Required action:
Working from the entries that follow, retype each one without any alteration.

Data listing:
---*---

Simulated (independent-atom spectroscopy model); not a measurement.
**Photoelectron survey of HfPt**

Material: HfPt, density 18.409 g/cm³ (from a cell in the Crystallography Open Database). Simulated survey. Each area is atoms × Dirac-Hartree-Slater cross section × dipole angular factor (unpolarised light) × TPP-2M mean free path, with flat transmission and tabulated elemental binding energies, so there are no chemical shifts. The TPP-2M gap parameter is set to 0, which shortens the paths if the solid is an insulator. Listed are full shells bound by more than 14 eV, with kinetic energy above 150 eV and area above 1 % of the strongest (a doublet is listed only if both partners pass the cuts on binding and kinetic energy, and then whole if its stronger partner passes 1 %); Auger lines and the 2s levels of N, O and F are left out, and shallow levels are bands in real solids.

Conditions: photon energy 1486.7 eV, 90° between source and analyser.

---*---

Answer space:
Simulated (independent-atom spectroscopy model); not a measurement.
**Photoelectron survey of HfPt**

Material: HfPt, density 18.409 g/cm³ (from a cell in the Crystallography Open Database). Simulated survey. Each area is atoms × Dirac-Hartree-Slater cross section × dipole angular factor (unpolarised light) × TPP-2M mean free path, with flat transmission and tabulated elemental binding energies, so there are no chemical shifts. The TPP-2M gap parameter is set to 0, which shortens the paths if the solid is an insulator. Listed are full shells bound by more than 14 eV, with kinetic energy above 150 eV and area above 1 % of the strongest (a doublet is listed only if both partners pass the cuts on binding and kinetic energy, and then whole if its stronger partner passes 1 %); Auger lines and the 2s levels of N, O and F are left out, and shallow levels are bands in real solids.

Conditions: photon energy 1486.7 eV, 90° between source and analyser.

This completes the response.